- Opening Delimiter -

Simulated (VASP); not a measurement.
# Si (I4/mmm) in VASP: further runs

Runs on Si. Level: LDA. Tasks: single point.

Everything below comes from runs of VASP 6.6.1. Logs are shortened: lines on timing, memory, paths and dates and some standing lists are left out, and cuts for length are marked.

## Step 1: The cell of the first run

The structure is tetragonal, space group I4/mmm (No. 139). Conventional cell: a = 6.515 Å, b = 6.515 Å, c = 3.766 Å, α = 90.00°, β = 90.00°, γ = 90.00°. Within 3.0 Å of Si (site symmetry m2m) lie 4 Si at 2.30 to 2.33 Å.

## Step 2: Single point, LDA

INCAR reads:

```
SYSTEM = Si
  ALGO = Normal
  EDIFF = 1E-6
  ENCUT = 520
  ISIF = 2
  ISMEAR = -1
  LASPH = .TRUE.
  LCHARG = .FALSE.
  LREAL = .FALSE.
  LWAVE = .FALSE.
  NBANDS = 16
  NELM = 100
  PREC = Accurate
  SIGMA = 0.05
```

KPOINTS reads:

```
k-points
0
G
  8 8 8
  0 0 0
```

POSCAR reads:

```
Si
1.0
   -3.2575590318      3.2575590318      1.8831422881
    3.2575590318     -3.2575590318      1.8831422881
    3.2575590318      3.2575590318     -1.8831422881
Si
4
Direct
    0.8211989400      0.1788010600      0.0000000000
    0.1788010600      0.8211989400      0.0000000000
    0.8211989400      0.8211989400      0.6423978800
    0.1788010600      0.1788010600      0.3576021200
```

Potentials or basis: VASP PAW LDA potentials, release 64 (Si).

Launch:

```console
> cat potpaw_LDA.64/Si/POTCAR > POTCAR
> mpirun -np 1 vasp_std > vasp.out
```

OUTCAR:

- Closing Delimiter -

> _Brief_: Everything in the data above should be output exactly as it stands.

> _Task solution_:
Simulated (VASP); not a measurement.
# Si (I4/mmm) in VASP: further runs

Runs on Si. Level: LDA. Tasks: single point.

Everything below comes from runs of VASP 6.6.1. Logs are shortened: lines on timing, memory, paths and dates and some standing lists are left out, and cuts for length are marked.

## Step 1: The cell of the first run

The structure is tetragonal, space group I4/mmm (No. 139). Conventional cell: a = 6.515 Å, b = 6.515 Å, c = 3.766 Å, α = 90.00°, β = 90.00°, γ = 90.00°. Within 3.0 Å of Si (site symmetry m2m) lie 4 Si at 2.30 to 2.33 Å.

## Step 2: Single point, LDA

INCAR reads:

```
SYSTEM = Si
  ALGO = Normal
  EDIFF = 1E-6
  ENCUT = 520
  ISIF = 2
  ISMEAR = -1
  LASPH = .TRUE.
  LCHARG = .FALSE.
  LREAL = .FALSE.
  LWAVE = .FALSE.
  NBANDS = 16
  NELM = 100
  PREC = Accurate
  SIGMA = 0.05
```

KPOINTS reads:

```
k-points
0
G
  8 8 8
  0 0 0
```

POSCAR reads:

```
Si
1.0
   -3.2575590318      3.2575590318      1.8831422881
    3.2575590318     -3.2575590318      1.8831422881
    3.2575590318      3.2575590318     -1.8831422881
Si
4
Direct
    0.8211989400      0.1788010600      0.0000000000
    0.1788010600      0.8211989400      0.0000000000
    0.8211989400      0.8211989400      0.6423978800
    0.1788010600      0.1788010600      0.3576021200
```

Potentials or basis: VASP PAW LDA potentials, release 64 (Si).

Launch:

```console
> cat potpaw_LDA.64/Si/POTCAR > POTCAR
> mpirun -np 1 vasp_std > vasp.out
```

OUTCAR:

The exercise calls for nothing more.